◆ ACTIVITY
Your output must match the records exactly, line for line.

Segment Start: GIVEN INFORMATION
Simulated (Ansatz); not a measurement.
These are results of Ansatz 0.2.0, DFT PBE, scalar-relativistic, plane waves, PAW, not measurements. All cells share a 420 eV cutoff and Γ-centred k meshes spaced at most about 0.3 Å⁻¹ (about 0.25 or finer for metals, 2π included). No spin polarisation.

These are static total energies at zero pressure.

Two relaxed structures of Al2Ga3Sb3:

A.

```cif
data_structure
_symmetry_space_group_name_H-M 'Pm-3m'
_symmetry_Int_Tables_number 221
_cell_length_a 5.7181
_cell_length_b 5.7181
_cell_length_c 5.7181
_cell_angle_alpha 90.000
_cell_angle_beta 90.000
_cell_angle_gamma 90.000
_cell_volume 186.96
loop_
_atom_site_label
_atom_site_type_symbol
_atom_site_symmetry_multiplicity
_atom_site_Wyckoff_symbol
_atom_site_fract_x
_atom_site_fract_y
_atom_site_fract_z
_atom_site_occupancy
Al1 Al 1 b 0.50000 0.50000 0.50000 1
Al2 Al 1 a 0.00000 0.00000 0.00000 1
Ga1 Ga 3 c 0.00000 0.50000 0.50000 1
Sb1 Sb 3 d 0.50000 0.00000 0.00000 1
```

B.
Segment End: GIVEN INFORMATION

◆ EXERCISE RESULT
Simulated (Ansatz); not a measurement.
These are results of Ansatz 0.2.0, DFT PBE, scalar-relativistic, plane waves, PAW, not measurements. All cells share a 420 eV cutoff and Γ-centred k meshes spaced at most about 0.3 Å⁻¹ (about 0.25 or finer for metals, 2π included). No spin polarisation.

These are static total energies at zero pressure.

Two relaxed structures of Al2Ga3Sb3:

A.

```cif
data_structure
_symmetry_space_group_name_H-M 'Pm-3m'
_symmetry_Int_Tables_number 221
_cell_length_a 5.7181
_cell_length_b 5.7181
_cell_length_c 5.7181
_cell_angle_alpha 90.000
_cell_angle_beta 90.000
_cell_angle_gamma 90.000
_cell_volume 186.96
loop_
_atom_site_label
_atom_site_type_symbol
_atom_site_symmetry_multiplicity
_atom_site_Wyckoff_symbol
_atom_site_fract_x
_atom_site_fract_y
_atom_site_fract_z
_atom_site_occupancy
Al1 Al 1 b 0.50000 0.50000 0.50000 1
Al2 Al 1 a 0.00000 0.00000 0.00000 1
Ga1 Ga 3 c 0.00000 0.50000 0.50000 1
Sb1 Sb 3 d 0.50000 0.00000 0.00000 1
```

B.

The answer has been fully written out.